▸ **RECORDS SHOWN**
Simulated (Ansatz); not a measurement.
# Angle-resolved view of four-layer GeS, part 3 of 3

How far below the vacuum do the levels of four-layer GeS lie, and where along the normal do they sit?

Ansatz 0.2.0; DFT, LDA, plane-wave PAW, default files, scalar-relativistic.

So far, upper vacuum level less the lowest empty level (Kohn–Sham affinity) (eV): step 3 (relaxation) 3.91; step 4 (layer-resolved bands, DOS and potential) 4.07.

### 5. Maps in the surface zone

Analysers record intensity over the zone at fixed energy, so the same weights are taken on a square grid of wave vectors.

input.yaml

▸ **WORK TASK**
From the first line of the listing above through the line that contains "So far, upper", retype every line exactly, and write nothing else.

▸ **EXERCISE ANSWER**
Simulated (Ansatz); not a measurement.
# Angle-resolved view of four-layer GeS, part 3 of 3

How far below the vacuum do the levels of four-layer GeS lie, and where along the normal do they sit?

Ansatz 0.2.0; DFT, LDA, plane-wave PAW, default files, scalar-relativistic.

So far, upper vacuum level less the lowest empty level (Kohn–Sham affinity) (eV): step 3 (relaxation) 3.91; step 4 (layer-resolved bands, DOS and potential) 4.07.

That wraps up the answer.